===== Entries supplied

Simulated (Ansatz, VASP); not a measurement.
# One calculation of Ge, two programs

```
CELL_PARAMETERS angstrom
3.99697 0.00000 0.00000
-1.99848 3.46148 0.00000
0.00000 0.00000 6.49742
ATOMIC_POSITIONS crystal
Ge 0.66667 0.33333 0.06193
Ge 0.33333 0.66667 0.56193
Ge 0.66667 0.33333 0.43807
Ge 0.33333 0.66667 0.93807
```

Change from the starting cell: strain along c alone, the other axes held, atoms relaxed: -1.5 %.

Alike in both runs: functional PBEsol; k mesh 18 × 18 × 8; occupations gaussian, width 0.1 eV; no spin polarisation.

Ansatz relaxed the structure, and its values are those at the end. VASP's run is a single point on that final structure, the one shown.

==========

> [Requirement] Return only the lines between the one holding "Change from the" and the one holding "Alike in both", inclusive, exactly as they appear above.

> [Written response]
Change from the starting cell: strain along c alone, the other axes held, atoms relaxed: -1.5 %.

Alike in both runs: functional PBEsol; k mesh 18 × 18 × 8; occupations gaussian, width 0.1 eV; no spin polarisation.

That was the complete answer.